Work request
Whatever the records contain, reproduce all of them exactly.

::::

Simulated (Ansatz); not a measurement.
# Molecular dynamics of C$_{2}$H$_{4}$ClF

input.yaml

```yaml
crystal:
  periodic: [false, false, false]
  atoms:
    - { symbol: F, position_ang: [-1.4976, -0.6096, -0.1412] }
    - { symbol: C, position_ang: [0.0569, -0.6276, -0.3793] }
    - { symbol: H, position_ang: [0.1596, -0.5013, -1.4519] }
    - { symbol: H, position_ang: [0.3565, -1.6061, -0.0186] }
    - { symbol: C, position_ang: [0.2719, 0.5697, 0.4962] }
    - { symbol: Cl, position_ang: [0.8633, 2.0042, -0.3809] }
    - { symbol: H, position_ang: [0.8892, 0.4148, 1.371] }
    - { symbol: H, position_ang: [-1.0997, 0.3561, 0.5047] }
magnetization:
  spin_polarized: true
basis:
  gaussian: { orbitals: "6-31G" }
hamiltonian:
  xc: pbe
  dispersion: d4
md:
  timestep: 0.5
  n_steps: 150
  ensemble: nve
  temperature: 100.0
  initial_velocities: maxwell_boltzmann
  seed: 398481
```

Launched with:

::::

Task output
Simulated (Ansatz); not a measurement.
# Molecular dynamics of C$_{2}$H$_{4}$ClF

input.yaml

```yaml
crystal:
  periodic: [false, false, false]
  atoms:
    - { symbol: F, position_ang: [-1.4976, -0.6096, -0.1412] }
    - { symbol: C, position_ang: [0.0569, -0.6276, -0.3793] }
    - { symbol: H, position_ang: [0.1596, -0.5013, -1.4519] }
    - { symbol: H, position_ang: [0.3565, -1.6061, -0.0186] }
    - { symbol: C, position_ang: [0.2719, 0.5697, 0.4962] }
    - { symbol: Cl, position_ang: [0.8633, 2.0042, -0.3809] }
    - { symbol: H, position_ang: [0.8892, 0.4148, 1.371] }
    - { symbol: H, position_ang: [-1.0997, 0.3561, 0.5047] }
magnetization:
  spin_polarized: true
basis:
  gaussian: { orbitals: "6-31G" }
hamiltonian:
  xc: pbe
  dispersion: d4
md:
  timestep: 0.5
  n_steps: 150
  ensemble: nve
  temperature: 100.0
  initial_velocities: maxwell_boltzmann
  seed: 398481
```

Launched with:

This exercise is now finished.